** Opening Supplied information block **
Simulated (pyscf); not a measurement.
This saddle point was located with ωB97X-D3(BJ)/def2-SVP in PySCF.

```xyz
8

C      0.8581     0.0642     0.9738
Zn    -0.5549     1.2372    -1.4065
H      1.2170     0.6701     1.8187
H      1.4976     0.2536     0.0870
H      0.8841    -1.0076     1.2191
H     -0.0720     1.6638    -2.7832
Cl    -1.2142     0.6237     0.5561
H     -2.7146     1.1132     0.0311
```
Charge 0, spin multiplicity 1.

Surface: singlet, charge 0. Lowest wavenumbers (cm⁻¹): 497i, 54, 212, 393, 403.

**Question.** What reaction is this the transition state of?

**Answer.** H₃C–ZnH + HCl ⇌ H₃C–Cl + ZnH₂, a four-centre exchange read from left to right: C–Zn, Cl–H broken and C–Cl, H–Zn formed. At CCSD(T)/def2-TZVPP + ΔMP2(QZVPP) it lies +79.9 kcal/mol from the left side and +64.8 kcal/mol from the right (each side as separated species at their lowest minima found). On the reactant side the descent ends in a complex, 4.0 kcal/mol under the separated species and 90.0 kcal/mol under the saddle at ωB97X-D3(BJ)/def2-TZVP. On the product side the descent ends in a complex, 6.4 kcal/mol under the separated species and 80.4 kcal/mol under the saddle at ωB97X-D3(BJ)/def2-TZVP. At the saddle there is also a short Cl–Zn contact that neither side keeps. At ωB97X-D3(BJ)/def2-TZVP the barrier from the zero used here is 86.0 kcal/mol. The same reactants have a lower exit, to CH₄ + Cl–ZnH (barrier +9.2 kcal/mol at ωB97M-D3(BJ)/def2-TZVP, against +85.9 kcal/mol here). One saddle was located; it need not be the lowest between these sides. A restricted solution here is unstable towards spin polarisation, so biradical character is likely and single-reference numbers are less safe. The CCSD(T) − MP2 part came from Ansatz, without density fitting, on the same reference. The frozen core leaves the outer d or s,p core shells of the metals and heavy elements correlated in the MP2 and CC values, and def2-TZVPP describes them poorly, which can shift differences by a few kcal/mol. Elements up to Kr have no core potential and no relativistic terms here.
** Closing Supplied information block **

(Work task) Could you write out exactly the lines above, starting at the first one and ending with the line that has "transition state of?"?

(Exercise response)
Simulated (pyscf); not a measurement.
This saddle point was located with ωB97X-D3(BJ)/def2-SVP in PySCF.

```xyz
8

C      0.8581     0.0642     0.9738
Zn    -0.5549     1.2372    -1.4065
H      1.2170     0.6701     1.8187
H      1.4976     0.2536     0.0870
H      0.8841    -1.0076     1.2191
H     -0.0720     1.6638    -2.7832
Cl    -1.2142     0.6237     0.5561
H     -2.7146     1.1132     0.0311
```
Charge 0, spin multiplicity 1.

Surface: singlet, charge 0. Lowest wavenumbers (cm⁻¹): 497i, 54, 212, 393, 403.

**Question.** What reaction is this the transition state of?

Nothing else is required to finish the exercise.